(Dataset extract)

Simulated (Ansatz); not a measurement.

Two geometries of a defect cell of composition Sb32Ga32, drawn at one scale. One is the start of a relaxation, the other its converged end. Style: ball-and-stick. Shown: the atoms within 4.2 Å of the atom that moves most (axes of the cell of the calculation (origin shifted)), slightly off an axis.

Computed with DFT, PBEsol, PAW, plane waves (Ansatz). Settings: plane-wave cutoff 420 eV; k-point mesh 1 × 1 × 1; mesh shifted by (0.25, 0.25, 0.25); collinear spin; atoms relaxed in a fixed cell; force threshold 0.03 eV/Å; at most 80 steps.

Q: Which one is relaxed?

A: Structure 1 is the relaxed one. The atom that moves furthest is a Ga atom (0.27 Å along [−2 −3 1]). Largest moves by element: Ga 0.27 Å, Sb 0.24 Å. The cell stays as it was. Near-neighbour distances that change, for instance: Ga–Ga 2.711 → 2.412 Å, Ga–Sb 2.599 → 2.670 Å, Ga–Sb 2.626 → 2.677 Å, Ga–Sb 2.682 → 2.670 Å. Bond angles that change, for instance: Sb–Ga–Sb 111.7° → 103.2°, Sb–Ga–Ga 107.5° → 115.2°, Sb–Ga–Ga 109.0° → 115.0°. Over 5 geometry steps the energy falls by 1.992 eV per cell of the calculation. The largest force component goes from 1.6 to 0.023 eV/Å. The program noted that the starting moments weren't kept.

(End Dataset extract)

Please give back only the lines between the first line of the entries and the line with "Q: Which one is relaxed?", both ends included, word for word.

■ **Written reply**
Simulated (Ansatz); not a measurement.

Two geometries of a defect cell of composition Sb32Ga32, drawn at one scale. One is the start of a relaxation, the other its converged end. Style: ball-and-stick. Shown: the atoms within 4.2 Å of the atom that moves most (axes of the cell of the calculation (origin shifted)), slightly off an axis.

Computed with DFT, PBEsol, PAW, plane waves (Ansatz). Settings: plane-wave cutoff 420 eV; k-point mesh 1 × 1 × 1; mesh shifted by (0.25, 0.25, 0.25); collinear spin; atoms relaxed in a fixed cell; force threshold 0.03 eV/Å; at most 80 steps.

Q: Which one is relaxed?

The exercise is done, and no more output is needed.